WORK ORDER: Retype exactly the lines that run from the start of the data to the line holding "The workflow started", including both, and only those.

━━━
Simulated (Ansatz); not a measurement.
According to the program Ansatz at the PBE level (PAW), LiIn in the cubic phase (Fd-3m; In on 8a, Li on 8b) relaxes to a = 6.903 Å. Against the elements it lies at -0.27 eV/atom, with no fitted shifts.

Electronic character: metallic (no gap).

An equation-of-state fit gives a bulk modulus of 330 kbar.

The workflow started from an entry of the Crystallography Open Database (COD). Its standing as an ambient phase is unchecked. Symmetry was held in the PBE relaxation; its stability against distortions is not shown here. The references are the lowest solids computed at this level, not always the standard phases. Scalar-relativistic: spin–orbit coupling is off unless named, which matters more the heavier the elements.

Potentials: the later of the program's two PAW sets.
━━━

ANSWER SPACE:
Simulated (Ansatz); not a measurement.
According to the program Ansatz at the PBE level (PAW), LiIn in the cubic phase (Fd-3m; In on 8a, Li on 8b) relaxes to a = 6.903 Å. Against the elements it lies at -0.27 eV/atom, with no fitted shifts.

Electronic character: metallic (no gap).

An equation-of-state fit gives a bulk modulus of 330 kbar.

The workflow started from an entry of the Crystallography Open Database (COD). Its standing as an ambient phase is unchecked. Symmetry was held in the PBE relaxation; its stability against distortions is not shown here. The references are the lowest solids computed at this level, not always the standard phases. Scalar-relativistic: spin–orbit coupling is off unless named, which matters more the heavier the elements.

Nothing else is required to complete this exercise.